A complete, word-for-word restatement of the entries is needed.

• [Extracted records]
◇ ◇ ◇ ◇

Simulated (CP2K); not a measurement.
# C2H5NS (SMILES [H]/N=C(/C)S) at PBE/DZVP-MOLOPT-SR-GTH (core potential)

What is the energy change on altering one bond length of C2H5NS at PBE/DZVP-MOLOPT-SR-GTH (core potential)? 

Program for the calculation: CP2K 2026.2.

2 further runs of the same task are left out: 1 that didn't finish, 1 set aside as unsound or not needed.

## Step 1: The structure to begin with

◇ ◇ ◇ ◇

• [Your response]
Simulated (CP2K); not a measurement.
# C2H5NS (SMILES [H]/N=C(/C)S) at PBE/DZVP-MOLOPT-SR-GTH (core potential)

What is the energy change on altering one bond length of C2H5NS at PBE/DZVP-MOLOPT-SR-GTH (core potential)? 

Program for the calculation: CP2K 2026.2.

2 further runs of the same task are left out: 1 that didn't finish, 1 set aside as unsound or not needed.

## Step 1: The structure to begin with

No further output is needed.